— Data records —

══════════

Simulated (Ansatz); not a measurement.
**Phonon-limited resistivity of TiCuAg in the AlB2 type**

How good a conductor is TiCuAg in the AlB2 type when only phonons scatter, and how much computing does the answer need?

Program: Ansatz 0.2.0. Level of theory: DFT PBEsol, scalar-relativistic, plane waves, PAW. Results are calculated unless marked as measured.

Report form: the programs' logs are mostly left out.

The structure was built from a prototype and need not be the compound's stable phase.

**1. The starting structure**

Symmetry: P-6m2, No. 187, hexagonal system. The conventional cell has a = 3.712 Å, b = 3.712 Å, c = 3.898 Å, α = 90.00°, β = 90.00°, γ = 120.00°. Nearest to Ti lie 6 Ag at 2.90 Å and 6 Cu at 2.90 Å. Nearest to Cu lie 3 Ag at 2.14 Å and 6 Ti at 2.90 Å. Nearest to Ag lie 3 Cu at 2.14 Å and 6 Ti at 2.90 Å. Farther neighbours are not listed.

══════════

— Required action —
Using the records above, write out exactly the lines between the one holding "Report form: the" and the one holding "The starting structure**", inclusive; leave everything else out.

— Exercise output —
Report form: the programs' logs are mostly left out.

The structure was built from a prototype and need not be the compound's stable phase.

**1. The starting structure**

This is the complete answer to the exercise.